#### Extracted records:
□ □ □ □ □

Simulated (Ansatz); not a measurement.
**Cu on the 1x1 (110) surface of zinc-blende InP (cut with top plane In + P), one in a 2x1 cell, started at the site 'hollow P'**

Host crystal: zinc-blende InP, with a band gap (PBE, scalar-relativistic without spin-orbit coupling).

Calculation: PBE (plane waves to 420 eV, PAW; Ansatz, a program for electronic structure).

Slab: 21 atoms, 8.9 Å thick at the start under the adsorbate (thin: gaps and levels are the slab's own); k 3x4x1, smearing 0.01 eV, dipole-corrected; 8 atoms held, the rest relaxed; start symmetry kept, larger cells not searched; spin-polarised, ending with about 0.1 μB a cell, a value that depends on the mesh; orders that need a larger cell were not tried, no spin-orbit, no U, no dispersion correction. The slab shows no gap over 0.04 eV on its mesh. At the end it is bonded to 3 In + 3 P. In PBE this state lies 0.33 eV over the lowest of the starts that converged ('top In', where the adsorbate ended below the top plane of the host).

□ □ □ □ □

#### Work order:
Looking at the data above, write out exactly the lines that start at the one containing "Host crystal: zinc-blende" and end at the one containing "Calculation: PBE (plane"; include both and nothing beyond.

#### Response area:
Host crystal: zinc-blende InP, with a band gap (PBE, scalar-relativistic without spin-orbit coupling).

Calculation: PBE (plane waves to 420 eV, PAW; Ansatz, a program for electronic structure).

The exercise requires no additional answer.